> _Material shown_

Content starts

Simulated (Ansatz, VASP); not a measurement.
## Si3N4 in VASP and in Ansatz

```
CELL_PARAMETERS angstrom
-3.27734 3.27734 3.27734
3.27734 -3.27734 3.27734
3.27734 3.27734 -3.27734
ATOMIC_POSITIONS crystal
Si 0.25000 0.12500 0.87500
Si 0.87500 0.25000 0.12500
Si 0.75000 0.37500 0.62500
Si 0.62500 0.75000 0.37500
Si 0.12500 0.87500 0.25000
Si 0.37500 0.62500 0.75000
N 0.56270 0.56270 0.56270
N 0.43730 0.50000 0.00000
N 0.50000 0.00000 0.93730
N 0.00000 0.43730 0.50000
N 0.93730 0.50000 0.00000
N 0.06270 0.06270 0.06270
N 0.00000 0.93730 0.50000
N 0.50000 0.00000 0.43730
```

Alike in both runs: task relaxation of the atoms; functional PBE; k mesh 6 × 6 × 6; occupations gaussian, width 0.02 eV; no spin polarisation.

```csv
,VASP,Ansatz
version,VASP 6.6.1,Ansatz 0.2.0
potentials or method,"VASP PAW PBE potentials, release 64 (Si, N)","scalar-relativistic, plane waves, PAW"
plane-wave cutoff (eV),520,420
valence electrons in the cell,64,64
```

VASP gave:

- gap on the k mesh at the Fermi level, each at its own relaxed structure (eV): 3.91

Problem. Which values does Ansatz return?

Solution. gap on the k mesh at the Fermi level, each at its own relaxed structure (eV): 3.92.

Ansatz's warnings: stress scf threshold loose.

Content ends

> _Brief_
The answer should contain only the lines from the first line of the entries through the line holding "Solution. gap on", each exactly as written.

> _Answer space_
Simulated (Ansatz, VASP); not a measurement.
## Si3N4 in VASP and in Ansatz

```
CELL_PARAMETERS angstrom
-3.27734 3.27734 3.27734
3.27734 -3.27734 3.27734
3.27734 3.27734 -3.27734
ATOMIC_POSITIONS crystal
Si 0.25000 0.12500 0.87500
Si 0.87500 0.25000 0.12500
Si 0.75000 0.37500 0.62500
Si 0.62500 0.75000 0.37500
Si 0.12500 0.87500 0.25000
Si 0.37500 0.62500 0.75000
N 0.56270 0.56270 0.56270
N 0.43730 0.50000 0.00000
N 0.50000 0.00000 0.93730
N 0.00000 0.43730 0.50000
N 0.93730 0.50000 0.00000
N 0.06270 0.06270 0.06270
N 0.00000 0.93730 0.50000
N 0.50000 0.00000 0.43730
```

Alike in both runs: task relaxation of the atoms; functional PBE; k mesh 6 × 6 × 6; occupations gaussian, width 0.02 eV; no spin polarisation.

```csv
,VASP,Ansatz
version,VASP 6.6.1,Ansatz 0.2.0
potentials or method,"VASP PAW PBE potentials, release 64 (Si, N)","scalar-relativistic, plane waves, PAW"
plane-wave cutoff (eV),520,420
valence electrons in the cell,64,64
```

VASP gave:

- gap on the k mesh at the Fermi level, each at its own relaxed structure (eV): 3.91

Problem. Which values does Ansatz return?

Solution. gap on the k mesh at the Fermi level, each at its own relaxed structure (eV): 3.92.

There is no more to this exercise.